Entries supplied:
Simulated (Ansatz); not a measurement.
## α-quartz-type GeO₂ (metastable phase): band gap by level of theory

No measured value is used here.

Activity: Exactly what appears above must be set down again in full.

Written reply:
Simulated (Ansatz); not a measurement.
## α-quartz-type GeO₂ (metastable phase): band gap by level of theory

No measured value is used here.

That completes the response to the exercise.